Work order: Reproduce each line from the first in the data through the line that contains "Material: Cs₂PdBr₆, density" exactly; give nothing else.

****************

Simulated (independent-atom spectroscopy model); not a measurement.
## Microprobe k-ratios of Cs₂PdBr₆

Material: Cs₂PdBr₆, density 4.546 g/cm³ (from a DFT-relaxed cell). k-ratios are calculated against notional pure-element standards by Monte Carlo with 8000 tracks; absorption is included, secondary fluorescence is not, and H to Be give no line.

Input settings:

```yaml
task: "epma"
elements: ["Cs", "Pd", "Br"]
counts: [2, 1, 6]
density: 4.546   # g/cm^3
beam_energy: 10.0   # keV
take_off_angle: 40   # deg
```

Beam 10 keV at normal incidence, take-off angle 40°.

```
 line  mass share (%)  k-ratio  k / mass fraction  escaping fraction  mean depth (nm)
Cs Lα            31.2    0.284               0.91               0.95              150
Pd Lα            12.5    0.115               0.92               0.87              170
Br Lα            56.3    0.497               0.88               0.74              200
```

****************

Answer area:
Simulated (independent-atom spectroscopy model); not a measurement.
## Microprobe k-ratios of Cs₂PdBr₆

Material: Cs₂PdBr₆, density 4.546 g/cm³ (from a DFT-relaxed cell). k-ratios are calculated against notional pure-element standards by Monte Carlo with 8000 tracks; absorption is included, secondary fluorescence is not, and H to Be give no line.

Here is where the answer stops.